── Extracted records

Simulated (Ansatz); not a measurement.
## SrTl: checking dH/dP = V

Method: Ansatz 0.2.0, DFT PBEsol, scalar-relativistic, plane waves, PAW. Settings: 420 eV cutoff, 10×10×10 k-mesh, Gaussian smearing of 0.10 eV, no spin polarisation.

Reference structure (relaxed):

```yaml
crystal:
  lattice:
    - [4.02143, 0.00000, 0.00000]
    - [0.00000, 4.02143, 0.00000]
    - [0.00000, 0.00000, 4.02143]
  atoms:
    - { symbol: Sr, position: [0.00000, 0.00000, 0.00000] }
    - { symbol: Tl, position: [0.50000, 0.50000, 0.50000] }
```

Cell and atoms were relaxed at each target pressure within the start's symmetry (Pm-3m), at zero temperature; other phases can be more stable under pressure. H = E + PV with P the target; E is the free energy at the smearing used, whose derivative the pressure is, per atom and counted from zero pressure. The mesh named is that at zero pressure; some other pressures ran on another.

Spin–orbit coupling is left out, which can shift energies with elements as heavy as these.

────

= Action item =
Each line of the records must be reproduced exactly.

= Exercise response =
Simulated (Ansatz); not a measurement.
## SrTl: checking dH/dP = V

Method: Ansatz 0.2.0, DFT PBEsol, scalar-relativistic, plane waves, PAW. Settings: 420 eV cutoff, 10×10×10 k-mesh, Gaussian smearing of 0.10 eV, no spin polarisation.

Reference structure (relaxed):

```yaml
crystal:
  lattice:
    - [4.02143, 0.00000, 0.00000]
    - [0.00000, 4.02143, 0.00000]
    - [0.00000, 0.00000, 4.02143]
  atoms:
    - { symbol: Sr, position: [0.00000, 0.00000, 0.00000] }
    - { symbol: Tl, position: [0.50000, 0.50000, 0.50000] }
```

Cell and atoms were relaxed at each target pressure within the start's symmetry (Pm-3m), at zero temperature; other phases can be more stable under pressure. H = E + PV with P the target; E is the free energy at the smearing used, whose derivative the pressure is, per atom and counted from zero pressure. The mesh named is that at zero pressure; some other pressures ran on another.

Spin–orbit coupling is left out, which can shift energies with elements as heavy as these.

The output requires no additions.